#####
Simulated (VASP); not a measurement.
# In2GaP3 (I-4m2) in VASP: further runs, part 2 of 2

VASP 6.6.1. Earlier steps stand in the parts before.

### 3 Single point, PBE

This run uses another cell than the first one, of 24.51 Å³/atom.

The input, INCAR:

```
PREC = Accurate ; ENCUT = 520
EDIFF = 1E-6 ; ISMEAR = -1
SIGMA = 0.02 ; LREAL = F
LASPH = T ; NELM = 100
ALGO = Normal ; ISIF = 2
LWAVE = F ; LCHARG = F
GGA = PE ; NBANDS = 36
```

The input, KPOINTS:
#####

* **ASSIGNMENT**: Output the whole listing word for word.

* **YOUR SOLUTION**:
Simulated (VASP); not a measurement.
# In2GaP3 (I-4m2) in VASP: further runs, part 2 of 2

VASP 6.6.1. Earlier steps stand in the parts before.

### 3 Single point, PBE

This run uses another cell than the first one, of 24.51 Å³/atom.

The input, INCAR:

```
PREC = Accurate ; ENCUT = 520
EDIFF = 1E-6 ; ISMEAR = -1
SIGMA = 0.02 ; LREAL = F
LASPH = T ; NELM = 100
ALGO = Normal ; ISIF = 2
LWAVE = F ; LCHARG = F
GGA = PE ; NBANDS = 36
```

The input, KPOINTS:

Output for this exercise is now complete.